.....

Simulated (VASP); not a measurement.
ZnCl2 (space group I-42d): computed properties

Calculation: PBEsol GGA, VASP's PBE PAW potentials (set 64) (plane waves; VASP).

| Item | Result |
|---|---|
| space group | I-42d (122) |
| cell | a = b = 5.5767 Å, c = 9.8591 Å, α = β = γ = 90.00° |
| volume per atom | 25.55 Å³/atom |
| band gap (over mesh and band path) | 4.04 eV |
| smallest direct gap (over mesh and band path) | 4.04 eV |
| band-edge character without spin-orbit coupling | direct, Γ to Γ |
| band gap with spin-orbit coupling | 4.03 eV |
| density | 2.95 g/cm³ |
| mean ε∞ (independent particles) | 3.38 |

.....

**Work item**.
Repeat all the records. Match each line exactly.

**Expected answer**.
Simulated (VASP); not a measurement.
ZnCl2 (space group I-42d): computed properties

Calculation: PBEsol GGA, VASP's PBE PAW potentials (set 64) (plane waves; VASP).

| Item | Result |
|---|---|
| space group | I-42d (122) |
| cell | a = b = 5.5767 Å, c = 9.8591 Å, α = β = γ = 90.00° |
| volume per atom | 25.55 Å³/atom |
| band gap (over mesh and band path) | 4.04 eV |
| smallest direct gap (over mesh and band path) | 4.04 eV |
| band-edge character without spin-orbit coupling | direct, Γ to Γ |
| band gap with spin-orbit coupling | 4.03 eV |
| density | 2.95 g/cm³ |
| mean ε∞ (independent particles) | 3.38 |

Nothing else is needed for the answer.